Content starts

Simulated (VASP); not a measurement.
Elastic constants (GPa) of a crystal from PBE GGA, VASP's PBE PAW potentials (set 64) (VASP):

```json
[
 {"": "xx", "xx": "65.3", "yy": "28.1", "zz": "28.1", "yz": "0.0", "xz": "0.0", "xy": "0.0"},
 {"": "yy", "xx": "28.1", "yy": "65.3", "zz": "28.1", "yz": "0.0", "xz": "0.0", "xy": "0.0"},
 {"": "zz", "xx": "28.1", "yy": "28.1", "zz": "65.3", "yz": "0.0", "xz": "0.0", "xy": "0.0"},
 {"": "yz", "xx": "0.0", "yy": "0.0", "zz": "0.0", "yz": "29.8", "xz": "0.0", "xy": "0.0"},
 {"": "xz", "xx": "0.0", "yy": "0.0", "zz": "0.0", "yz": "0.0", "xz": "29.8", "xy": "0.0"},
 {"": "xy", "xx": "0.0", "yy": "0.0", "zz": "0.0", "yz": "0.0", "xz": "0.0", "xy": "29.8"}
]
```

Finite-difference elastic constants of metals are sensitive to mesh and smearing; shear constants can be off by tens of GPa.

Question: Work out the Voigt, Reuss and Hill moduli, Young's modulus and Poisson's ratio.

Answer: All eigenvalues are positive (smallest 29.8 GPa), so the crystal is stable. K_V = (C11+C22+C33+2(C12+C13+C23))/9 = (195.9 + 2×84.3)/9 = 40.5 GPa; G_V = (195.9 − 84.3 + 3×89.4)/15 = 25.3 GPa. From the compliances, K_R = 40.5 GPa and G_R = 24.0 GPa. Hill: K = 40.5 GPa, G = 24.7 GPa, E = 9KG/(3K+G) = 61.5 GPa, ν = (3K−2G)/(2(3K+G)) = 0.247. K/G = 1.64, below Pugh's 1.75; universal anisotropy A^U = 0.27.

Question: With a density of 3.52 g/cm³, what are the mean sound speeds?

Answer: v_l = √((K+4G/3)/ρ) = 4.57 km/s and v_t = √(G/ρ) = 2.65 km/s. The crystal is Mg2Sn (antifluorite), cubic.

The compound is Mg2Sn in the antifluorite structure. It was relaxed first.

Content ends

Brief
Reproduce the entries exactly, but only from their first line to the line holding "Answer: v_l = √((K+4G/3)/ρ)", with that last line kept.

Solution
Simulated (VASP); not a measurement.
Elastic constants (GPa) of a crystal from PBE GGA, VASP's PBE PAW potentials (set 64) (VASP):

```json
[
 {"": "xx", "xx": "65.3", "yy": "28.1", "zz": "28.1", "yz": "0.0", "xz": "0.0", "xy": "0.0"},
 {"": "yy", "xx": "28.1", "yy": "65.3", "zz": "28.1", "yz": "0.0", "xz": "0.0", "xy": "0.0"},
 {"": "zz", "xx": "28.1", "yy": "28.1", "zz": "65.3", "yz": "0.0", "xz": "0.0", "xy": "0.0"},
 {"": "yz", "xx": "0.0", "yy": "0.0", "zz": "0.0", "yz": "29.8", "xz": "0.0", "xy": "0.0"},
 {"": "xz", "xx": "0.0", "yy": "0.0", "zz": "0.0", "yz": "0.0", "xz": "29.8", "xy": "0.0"},
 {"": "xy", "xx": "0.0", "yy": "0.0", "zz": "0.0", "yz": "0.0", "xz": "0.0", "xy": "29.8"}
]
```

Finite-difference elastic constants of metals are sensitive to mesh and smearing; shear constants can be off by tens of GPa.

Question: Work out the Voigt, Reuss and Hill moduli, Young's modulus and Poisson's ratio.

Answer: All eigenvalues are positive (smallest 29.8 GPa), so the crystal is stable. K_V = (C11+C22+C33+2(C12+C13+C23))/9 = (195.9 + 2×84.3)/9 = 40.5 GPa; G_V = (195.9 − 84.3 + 3×89.4)/15 = 25.3 GPa. From the compliances, K_R = 40.5 GPa and G_R = 24.0 GPa. Hill: K = 40.5 GPa, G = 24.7 GPa, E = 9KG/(3K+G) = 61.5 GPa, ν = (3K−2G)/(2(3K+G)) = 0.247. K/G = 1.64, below Pugh's 1.75; universal anisotropy A^U = 0.27.

Question: With a density of 3.52 g/cm³, what are the mean sound speeds?

Answer: v_l = √((K+4G/3)/ρ) = 4.57 km/s and v_t = √(G/ρ) = 2.65 km/s. The crystal is Mg2Sn (antifluorite), cubic.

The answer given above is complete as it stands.